━━━━━ Stored data ━━━━━

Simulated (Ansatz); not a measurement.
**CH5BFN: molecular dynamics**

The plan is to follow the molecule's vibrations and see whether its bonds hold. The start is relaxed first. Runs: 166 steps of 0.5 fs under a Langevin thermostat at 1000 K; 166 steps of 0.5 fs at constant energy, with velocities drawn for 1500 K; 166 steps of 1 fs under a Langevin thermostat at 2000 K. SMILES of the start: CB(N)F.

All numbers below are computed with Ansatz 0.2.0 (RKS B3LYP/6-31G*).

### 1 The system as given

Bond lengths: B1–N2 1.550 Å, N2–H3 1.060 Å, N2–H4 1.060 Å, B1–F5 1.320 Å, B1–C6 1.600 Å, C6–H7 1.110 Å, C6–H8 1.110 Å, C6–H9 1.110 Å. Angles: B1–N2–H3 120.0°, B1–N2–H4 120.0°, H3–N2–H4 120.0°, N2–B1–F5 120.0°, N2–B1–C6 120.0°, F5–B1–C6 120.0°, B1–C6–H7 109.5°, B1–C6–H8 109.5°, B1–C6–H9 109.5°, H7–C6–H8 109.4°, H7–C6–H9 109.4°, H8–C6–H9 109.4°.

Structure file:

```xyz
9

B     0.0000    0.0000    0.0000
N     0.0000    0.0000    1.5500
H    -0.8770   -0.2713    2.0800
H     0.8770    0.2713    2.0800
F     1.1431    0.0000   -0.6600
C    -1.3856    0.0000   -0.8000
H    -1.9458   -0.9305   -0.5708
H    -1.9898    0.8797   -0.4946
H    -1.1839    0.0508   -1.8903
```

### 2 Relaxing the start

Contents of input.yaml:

━━━━━

▶ **Brief**: Repeat the data word for word. Leave nothing out.

▶ **Worked solution**:
Simulated (Ansatz); not a measurement.
**CH5BFN: molecular dynamics**

The plan is to follow the molecule's vibrations and see whether its bonds hold. The start is relaxed first. Runs: 166 steps of 0.5 fs under a Langevin thermostat at 1000 K; 166 steps of 0.5 fs at constant energy, with velocities drawn for 1500 K; 166 steps of 1 fs under a Langevin thermostat at 2000 K. SMILES of the start: CB(N)F.

All numbers below are computed with Ansatz 0.2.0 (RKS B3LYP/6-31G*).

### 1 The system as given

Bond lengths: B1–N2 1.550 Å, N2–H3 1.060 Å, N2–H4 1.060 Å, B1–F5 1.320 Å, B1–C6 1.600 Å, C6–H7 1.110 Å, C6–H8 1.110 Å, C6–H9 1.110 Å. Angles: B1–N2–H3 120.0°, B1–N2–H4 120.0°, H3–N2–H4 120.0°, N2–B1–F5 120.0°, N2–B1–C6 120.0°, F5–B1–C6 120.0°, B1–C6–H7 109.5°, B1–C6–H8 109.5°, B1–C6–H9 109.5°, H7–C6–H8 109.4°, H7–C6–H9 109.4°, H8–C6–H9 109.4°.

Structure file:

```xyz
9

B     0.0000    0.0000    0.0000
N     0.0000    0.0000    1.5500
H    -0.8770   -0.2713    2.0800
H     0.8770    0.2713    2.0800
F     1.1431    0.0000   -0.6600
C    -1.3856    0.0000   -0.8000
H    -1.9458   -0.9305   -0.5708
H    -1.9898    0.8797   -0.4946
H    -1.1839    0.0508   -1.8903
```

### 2 Relaxing the start

Contents of input.yaml:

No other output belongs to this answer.